Return precisely the opening lines of the listing below, ending with the line that contains "1 | 4.632 | -3.37 | 0.00 |".

──────── Information shown

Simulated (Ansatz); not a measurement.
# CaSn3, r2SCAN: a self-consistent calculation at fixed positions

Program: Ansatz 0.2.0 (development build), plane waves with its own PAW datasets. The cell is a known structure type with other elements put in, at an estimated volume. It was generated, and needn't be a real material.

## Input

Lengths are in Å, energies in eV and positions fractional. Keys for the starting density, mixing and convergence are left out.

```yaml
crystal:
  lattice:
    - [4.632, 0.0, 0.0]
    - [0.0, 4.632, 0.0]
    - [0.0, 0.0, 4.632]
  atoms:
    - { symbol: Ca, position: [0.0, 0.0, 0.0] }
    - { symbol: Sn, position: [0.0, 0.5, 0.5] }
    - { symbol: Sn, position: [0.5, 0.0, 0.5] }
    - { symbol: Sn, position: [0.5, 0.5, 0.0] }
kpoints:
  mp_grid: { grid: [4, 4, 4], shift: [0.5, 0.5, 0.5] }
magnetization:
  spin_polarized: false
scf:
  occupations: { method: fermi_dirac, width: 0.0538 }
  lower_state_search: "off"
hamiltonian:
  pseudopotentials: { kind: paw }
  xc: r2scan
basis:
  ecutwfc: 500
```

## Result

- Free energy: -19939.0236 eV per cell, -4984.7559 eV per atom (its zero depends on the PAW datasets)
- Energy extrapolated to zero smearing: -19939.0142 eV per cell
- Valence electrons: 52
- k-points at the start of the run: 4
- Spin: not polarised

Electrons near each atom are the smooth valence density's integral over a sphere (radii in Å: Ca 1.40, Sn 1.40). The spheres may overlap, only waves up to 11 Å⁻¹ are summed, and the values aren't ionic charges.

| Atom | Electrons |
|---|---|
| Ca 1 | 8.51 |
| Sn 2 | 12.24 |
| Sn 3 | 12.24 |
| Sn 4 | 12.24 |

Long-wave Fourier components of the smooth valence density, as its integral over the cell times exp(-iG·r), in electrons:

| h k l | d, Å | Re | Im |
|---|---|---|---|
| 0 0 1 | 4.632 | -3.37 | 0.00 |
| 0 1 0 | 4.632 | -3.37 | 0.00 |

────────────────

▸ **Response area**
Simulated (Ansatz); not a measurement.
# CaSn3, r2SCAN: a self-consistent calculation at fixed positions

Program: Ansatz 0.2.0 (development build), plane waves with its own PAW datasets. The cell is a known structure type with other elements put in, at an estimated volume. It was generated, and needn't be a real material.

## Input

Lengths are in Å, energies in eV and positions fractional. Keys for the starting density, mixing and convergence are left out.

```yaml
crystal:
  lattice:
    - [4.632, 0.0, 0.0]
    - [0.0, 4.632, 0.0]
    - [0.0, 0.0, 4.632]
  atoms:
    - { symbol: Ca, position: [0.0, 0.0, 0.0] }
    - { symbol: Sn, position: [0.0, 0.5, 0.5] }
    - { symbol: Sn, position: [0.5, 0.0, 0.5] }
    - { symbol: Sn, position: [0.5, 0.5, 0.0] }
kpoints:
  mp_grid: { grid: [4, 4, 4], shift: [0.5, 0.5, 0.5] }
magnetization:
  spin_polarized: false
scf:
  occupations: { method: fermi_dirac, width: 0.0538 }
  lower_state_search: "off"
hamiltonian:
  pseudopotentials: { kind: paw }
  xc: r2scan
basis:
  ecutwfc: 500
```

## Result

- Free energy: -19939.0236 eV per cell, -4984.7559 eV per atom (its zero depends on the PAW datasets)
- Energy extrapolated to zero smearing: -19939.0142 eV per cell
- Valence electrons: 52
- k-points at the start of the run: 4
- Spin: not polarised

Electrons near each atom are the smooth valence density's integral over a sphere (radii in Å: Ca 1.40, Sn 1.40). The spheres may overlap, only waves up to 11 Å⁻¹ are summed, and the values aren't ionic charges.

| Atom | Electrons |
|---|---|
| Ca 1 | 8.51 |
| Sn 2 | 12.24 |
| Sn 3 | 12.24 |
| Sn 4 | 12.24 |

Long-wave Fourier components of the smooth valence density, as its integral over the cell times exp(-iG·r), in electrons:

| h k l | d, Å | Re | Im |
|---|---|---|---|
| 0 0 1 | 4.632 | -3.37 | 0.00 |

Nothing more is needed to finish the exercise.